Requirement
Transcribe exactly each line of the entries, from the opening line to the line with "# Transport through", with both of those lines included.

Given information
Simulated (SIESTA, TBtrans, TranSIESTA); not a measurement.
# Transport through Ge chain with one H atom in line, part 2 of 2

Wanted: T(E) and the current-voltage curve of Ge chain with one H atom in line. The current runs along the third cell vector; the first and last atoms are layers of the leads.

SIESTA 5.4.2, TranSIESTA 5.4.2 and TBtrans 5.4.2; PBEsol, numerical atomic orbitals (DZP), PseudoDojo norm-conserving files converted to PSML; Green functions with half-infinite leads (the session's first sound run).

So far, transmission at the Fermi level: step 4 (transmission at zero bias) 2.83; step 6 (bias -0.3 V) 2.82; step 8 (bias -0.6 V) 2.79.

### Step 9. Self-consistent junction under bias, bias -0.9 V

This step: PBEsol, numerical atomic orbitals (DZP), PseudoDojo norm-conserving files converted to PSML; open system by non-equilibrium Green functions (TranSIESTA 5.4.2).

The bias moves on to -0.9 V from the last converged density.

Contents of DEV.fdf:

Your response
Simulated (SIESTA, TBtrans, TranSIESTA); not a measurement.
# Transport through Ge chain with one H atom in line, part 2 of 2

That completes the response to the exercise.